**WORK ITEM**
Reproduce the data exactly. Omit no record.

[Start of section]
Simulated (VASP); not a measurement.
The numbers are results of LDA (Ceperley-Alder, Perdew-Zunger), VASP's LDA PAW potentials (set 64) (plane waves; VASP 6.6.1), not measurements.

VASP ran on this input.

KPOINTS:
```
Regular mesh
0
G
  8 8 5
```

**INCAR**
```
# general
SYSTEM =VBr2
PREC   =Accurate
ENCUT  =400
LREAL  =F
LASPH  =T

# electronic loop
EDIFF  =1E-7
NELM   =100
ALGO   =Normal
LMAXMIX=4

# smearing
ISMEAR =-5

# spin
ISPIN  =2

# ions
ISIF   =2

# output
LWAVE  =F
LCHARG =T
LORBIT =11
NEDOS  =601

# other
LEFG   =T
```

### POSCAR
[End of section]

**YOUR SOLUTION**
Simulated (VASP); not a measurement.
The numbers are results of LDA (Ceperley-Alder, Perdew-Zunger), VASP's LDA PAW potentials (set 64) (plane waves; VASP 6.6.1), not measurements.

VASP ran on this input.

KPOINTS:
```
Regular mesh
0
G
  8 8 5
```

**INCAR**
```
# general
SYSTEM =VBr2
PREC   =Accurate
ENCUT  =400
LREAL  =F
LASPH  =T

# electronic loop
EDIFF  =1E-7
NELM   =100
ALGO   =Normal
LMAXMIX=4

# smearing
ISMEAR =-5

# spin
ISPIN  =2

# ions
ISIF   =2

# output
LWAVE  =F
LCHARG =T
LORBIT =11
NEDOS  =601

# other
LEFG   =T
```

### POSCAR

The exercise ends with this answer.